┌─ Data

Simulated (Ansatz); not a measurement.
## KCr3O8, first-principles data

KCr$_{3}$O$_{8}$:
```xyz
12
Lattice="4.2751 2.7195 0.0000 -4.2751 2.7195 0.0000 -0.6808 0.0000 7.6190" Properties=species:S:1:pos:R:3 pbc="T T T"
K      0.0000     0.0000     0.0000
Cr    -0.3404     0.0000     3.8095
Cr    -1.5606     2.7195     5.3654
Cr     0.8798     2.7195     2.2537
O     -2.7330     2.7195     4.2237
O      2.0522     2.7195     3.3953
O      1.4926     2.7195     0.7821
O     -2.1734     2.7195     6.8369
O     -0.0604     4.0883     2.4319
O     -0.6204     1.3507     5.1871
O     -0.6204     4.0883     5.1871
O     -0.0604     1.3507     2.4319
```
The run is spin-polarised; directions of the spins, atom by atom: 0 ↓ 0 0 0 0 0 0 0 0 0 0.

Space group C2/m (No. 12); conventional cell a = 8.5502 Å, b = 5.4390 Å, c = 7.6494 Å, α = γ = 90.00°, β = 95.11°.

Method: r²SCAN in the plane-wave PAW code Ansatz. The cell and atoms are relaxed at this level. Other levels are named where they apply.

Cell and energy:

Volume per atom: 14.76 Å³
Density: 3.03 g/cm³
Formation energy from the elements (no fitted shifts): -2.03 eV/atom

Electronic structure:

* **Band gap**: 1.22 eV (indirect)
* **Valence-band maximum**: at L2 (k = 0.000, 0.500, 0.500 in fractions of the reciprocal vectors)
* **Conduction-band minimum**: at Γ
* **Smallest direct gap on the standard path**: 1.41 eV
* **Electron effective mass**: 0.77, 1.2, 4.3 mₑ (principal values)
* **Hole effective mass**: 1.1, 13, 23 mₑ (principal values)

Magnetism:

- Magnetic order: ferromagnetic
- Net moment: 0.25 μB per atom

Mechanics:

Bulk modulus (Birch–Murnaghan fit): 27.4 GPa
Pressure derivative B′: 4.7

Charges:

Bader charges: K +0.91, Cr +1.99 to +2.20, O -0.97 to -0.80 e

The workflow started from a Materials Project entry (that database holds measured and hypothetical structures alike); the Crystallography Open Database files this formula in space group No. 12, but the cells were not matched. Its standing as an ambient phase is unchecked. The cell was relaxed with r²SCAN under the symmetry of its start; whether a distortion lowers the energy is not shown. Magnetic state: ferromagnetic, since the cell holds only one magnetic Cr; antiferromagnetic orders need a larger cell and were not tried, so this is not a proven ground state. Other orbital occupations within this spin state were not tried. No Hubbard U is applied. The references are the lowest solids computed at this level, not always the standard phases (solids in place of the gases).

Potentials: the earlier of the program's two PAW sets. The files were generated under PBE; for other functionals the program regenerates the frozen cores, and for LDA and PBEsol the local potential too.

└─

▶ Requirement
Reproduce verbatim only the segment of the listing bounded by the line containing "path**: 1.41 eV" and the line containing "The workflow started", with both boundary lines included.

▶ Task output
* **Smallest direct gap on the standard path**: 1.41 eV
* **Electron effective mass**: 0.77, 1.2, 4.3 mₑ (principal values)
* **Hole effective mass**: 1.1, 13, 23 mₑ (principal values)

Magnetism:

- Magnetic order: ferromagnetic
- Net moment: 0.25 μB per atom

Mechanics:

Bulk modulus (Birch–Murnaghan fit): 27.4 GPa
Pressure derivative B′: 4.7

Charges:

Bader charges: K +0.91, Cr +1.99 to +2.20, O -0.97 to -0.80 e

The workflow started from a Materials Project entry (that database holds measured and hypothetical structures alike); the Crystallography Open Database files this formula in space group No. 12, but the cells were not matched. Its standing as an ambient phase is unchecked. The cell was relaxed with r²SCAN under the symmetry of its start; whether a distortion lowers the energy is not shown. Magnetic state: ferromagnetic, since the cell holds only one magnetic Cr; antiferromagnetic orders need a larger cell and were not tried, so this is not a proven ground state. Other orbital occupations within this spin state were not tried. No Hubbard U is applied. The references are the lowest solids computed at this level, not always the standard phases (solids in place of the gases).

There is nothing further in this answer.